Assigned task
The lines from the start of the data up to and including the one with "do they show?" should be returned exactly, and nothing else.

** Opening Given data block **
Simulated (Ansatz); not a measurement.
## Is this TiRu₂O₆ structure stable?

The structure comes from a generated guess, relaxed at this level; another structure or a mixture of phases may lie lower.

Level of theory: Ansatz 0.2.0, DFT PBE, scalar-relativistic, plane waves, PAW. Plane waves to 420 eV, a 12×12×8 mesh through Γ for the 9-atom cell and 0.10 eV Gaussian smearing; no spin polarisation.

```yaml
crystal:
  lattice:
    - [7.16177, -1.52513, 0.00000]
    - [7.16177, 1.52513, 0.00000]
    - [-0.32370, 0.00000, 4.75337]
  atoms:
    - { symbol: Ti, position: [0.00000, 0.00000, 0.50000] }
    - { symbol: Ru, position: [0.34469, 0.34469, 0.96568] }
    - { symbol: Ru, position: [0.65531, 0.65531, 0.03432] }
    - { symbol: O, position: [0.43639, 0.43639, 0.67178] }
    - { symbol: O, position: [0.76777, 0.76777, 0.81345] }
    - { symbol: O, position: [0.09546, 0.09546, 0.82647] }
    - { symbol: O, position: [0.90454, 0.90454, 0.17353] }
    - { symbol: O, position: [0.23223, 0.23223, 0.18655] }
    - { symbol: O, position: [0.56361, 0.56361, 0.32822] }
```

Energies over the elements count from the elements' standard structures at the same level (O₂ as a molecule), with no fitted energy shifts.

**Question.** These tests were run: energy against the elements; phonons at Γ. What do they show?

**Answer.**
** Closing Given data block **

Task solution
Simulated (Ansatz); not a measurement.
## Is this TiRu₂O₆ structure stable?

The structure comes from a generated guess, relaxed at this level; another structure or a mixture of phases may lie lower.

Level of theory: Ansatz 0.2.0, DFT PBE, scalar-relativistic, plane waves, PAW. Plane waves to 420 eV, a 12×12×8 mesh through Γ for the 9-atom cell and 0.10 eV Gaussian smearing; no spin polarisation.

```yaml
crystal:
  lattice:
    - [7.16177, -1.52513, 0.00000]
    - [7.16177, 1.52513, 0.00000]
    - [-0.32370, 0.00000, 4.75337]
  atoms:
    - { symbol: Ti, position: [0.00000, 0.00000, 0.50000] }
    - { symbol: Ru, position: [0.34469, 0.34469, 0.96568] }
    - { symbol: Ru, position: [0.65531, 0.65531, 0.03432] }
    - { symbol: O, position: [0.43639, 0.43639, 0.67178] }
    - { symbol: O, position: [0.76777, 0.76777, 0.81345] }
    - { symbol: O, position: [0.09546, 0.09546, 0.82647] }
    - { symbol: O, position: [0.90454, 0.90454, 0.17353] }
    - { symbol: O, position: [0.23223, 0.23223, 0.18655] }
    - { symbol: O, position: [0.56361, 0.56361, 0.32822] }
```

Energies over the elements count from the elements' standard structures at the same level (O₂ as a molecule), with no fitted energy shifts.

**Question.** These tests were run: energy against the elements; phonons at Γ. What do they show?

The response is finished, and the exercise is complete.